=== Data shown ===
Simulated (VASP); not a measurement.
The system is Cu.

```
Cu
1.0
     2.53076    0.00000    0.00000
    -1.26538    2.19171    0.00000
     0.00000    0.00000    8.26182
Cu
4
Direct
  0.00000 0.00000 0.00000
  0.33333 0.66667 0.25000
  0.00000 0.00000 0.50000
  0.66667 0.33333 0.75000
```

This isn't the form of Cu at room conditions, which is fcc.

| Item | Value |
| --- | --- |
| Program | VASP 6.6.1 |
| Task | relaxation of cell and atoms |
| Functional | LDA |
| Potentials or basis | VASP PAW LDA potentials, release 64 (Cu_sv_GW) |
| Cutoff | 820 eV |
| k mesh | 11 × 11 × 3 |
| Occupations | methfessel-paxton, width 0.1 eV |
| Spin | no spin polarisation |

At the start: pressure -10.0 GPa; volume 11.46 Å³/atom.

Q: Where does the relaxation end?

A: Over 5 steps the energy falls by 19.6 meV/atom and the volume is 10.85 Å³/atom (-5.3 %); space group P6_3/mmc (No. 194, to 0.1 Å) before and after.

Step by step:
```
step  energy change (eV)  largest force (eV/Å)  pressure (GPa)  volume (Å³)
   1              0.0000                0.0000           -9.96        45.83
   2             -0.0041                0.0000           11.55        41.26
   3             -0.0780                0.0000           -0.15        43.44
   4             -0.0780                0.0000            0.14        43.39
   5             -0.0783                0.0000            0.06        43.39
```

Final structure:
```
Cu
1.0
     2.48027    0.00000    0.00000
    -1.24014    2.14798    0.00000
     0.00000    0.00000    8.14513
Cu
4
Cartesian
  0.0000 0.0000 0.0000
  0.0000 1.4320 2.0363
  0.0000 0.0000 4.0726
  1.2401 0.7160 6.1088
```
===

> [Work request]:
Transcribe, with no changes, the listing above from its first line through the line with "This isn't the", including that line, and stop once it is done.

> [Your response]:
Simulated (VASP); not a measurement.
The system is Cu.

```
Cu
1.0
     2.53076    0.00000    0.00000
    -1.26538    2.19171    0.00000
     0.00000    0.00000    8.26182
Cu
4
Direct
  0.00000 0.00000 0.00000
  0.33333 0.66667 0.25000
  0.00000 0.00000 0.50000
  0.66667 0.33333 0.75000
```

This isn't the form of Cu at room conditions, which is fcc.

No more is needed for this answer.